• **MATERIAL SUPPLIED**
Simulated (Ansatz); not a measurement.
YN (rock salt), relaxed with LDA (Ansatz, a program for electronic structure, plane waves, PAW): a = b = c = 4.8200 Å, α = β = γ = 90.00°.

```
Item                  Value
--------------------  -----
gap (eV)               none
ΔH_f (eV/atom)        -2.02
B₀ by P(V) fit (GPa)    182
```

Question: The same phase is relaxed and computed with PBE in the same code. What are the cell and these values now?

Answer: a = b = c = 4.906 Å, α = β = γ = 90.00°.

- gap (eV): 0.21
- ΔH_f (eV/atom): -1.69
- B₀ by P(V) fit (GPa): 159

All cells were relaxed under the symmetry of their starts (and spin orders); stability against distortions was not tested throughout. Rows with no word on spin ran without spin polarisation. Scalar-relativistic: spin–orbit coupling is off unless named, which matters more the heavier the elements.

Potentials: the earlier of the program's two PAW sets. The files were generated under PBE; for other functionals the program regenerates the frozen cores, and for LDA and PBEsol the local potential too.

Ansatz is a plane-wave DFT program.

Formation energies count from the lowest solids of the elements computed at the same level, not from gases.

• **REQUIREMENT**
Every line of the listing above is to be written out again exactly.

• **YOUR SOLUTION**
Simulated (Ansatz); not a measurement.
YN (rock salt), relaxed with LDA (Ansatz, a program for electronic structure, plane waves, PAW): a = b = c = 4.8200 Å, α = β = γ = 90.00°.

```
Item                  Value
--------------------  -----
gap (eV)               none
ΔH_f (eV/atom)        -2.02
B₀ by P(V) fit (GPa)    182
```

Question: The same phase is relaxed and computed with PBE in the same code. What are the cell and these values now?

Answer: a = b = c = 4.906 Å, α = β = γ = 90.00°.

- gap (eV): 0.21
- ΔH_f (eV/atom): -1.69
- B₀ by P(V) fit (GPa): 159

All cells were relaxed under the symmetry of their starts (and spin orders); stability against distortions was not tested throughout. Rows with no word on spin ran without spin polarisation. Scalar-relativistic: spin–orbit coupling is off unless named, which matters more the heavier the elements.

Potentials: the earlier of the program's two PAW sets. The files were generated under PBE; for other functionals the program regenerates the frozen cores, and for LDA and PBEsol the local potential too.

Ansatz is a plane-wave DFT program.

Formation energies count from the lowest solids of the elements computed at the same level, not from gases.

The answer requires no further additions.